Work item: The records, repeated exactly and in full, are the expected answer.

:: Record set ::

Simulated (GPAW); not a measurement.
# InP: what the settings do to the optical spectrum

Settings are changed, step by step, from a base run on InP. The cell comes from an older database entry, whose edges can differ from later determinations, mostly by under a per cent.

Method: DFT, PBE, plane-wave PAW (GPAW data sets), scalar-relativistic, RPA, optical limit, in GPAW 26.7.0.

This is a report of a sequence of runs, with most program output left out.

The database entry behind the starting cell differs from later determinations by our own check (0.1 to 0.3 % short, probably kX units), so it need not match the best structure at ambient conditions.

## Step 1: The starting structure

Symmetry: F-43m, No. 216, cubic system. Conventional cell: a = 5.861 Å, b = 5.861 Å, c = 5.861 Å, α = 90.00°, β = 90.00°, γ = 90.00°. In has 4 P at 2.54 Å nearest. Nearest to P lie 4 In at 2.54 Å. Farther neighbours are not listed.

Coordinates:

:::

Task solution:
Simulated (GPAW); not a measurement.
# InP: what the settings do to the optical spectrum

Settings are changed, step by step, from a base run on InP. The cell comes from an older database entry, whose edges can differ from later determinations, mostly by under a per cent.

Method: DFT, PBE, plane-wave PAW (GPAW data sets), scalar-relativistic, RPA, optical limit, in GPAW 26.7.0.

This is a report of a sequence of runs, with most program output left out.

The database entry behind the starting cell differs from later determinations by our own check (0.1 to 0.3 % short, probably kX units), so it need not match the best structure at ambient conditions.

## Step 1: The starting structure

Symmetry: F-43m, No. 216, cubic system. Conventional cell: a = 5.861 Å, b = 5.861 Å, c = 5.861 Å, α = 90.00°, β = 90.00°, γ = 90.00°. In has 4 P at 2.54 Å nearest. Nearest to P lie 4 In at 2.54 Å. Farther neighbours are not listed.

Coordinates:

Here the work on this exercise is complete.